- Excerpted records
-.-.-

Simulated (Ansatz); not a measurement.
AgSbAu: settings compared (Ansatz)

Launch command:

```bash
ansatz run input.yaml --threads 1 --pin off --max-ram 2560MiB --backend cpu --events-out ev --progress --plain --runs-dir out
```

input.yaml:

-.-.-

- Assignment
Your response needs to restate the lines above exactly.

- Task solution
Simulated (Ansatz); not a measurement.
AgSbAu: settings compared (Ansatz)

Launch command:

```bash
ansatz run input.yaml --threads 1 --pin off --max-ram 2560MiB --backend cpu --events-out ev --progress --plain --runs-dir out
```

input.yaml:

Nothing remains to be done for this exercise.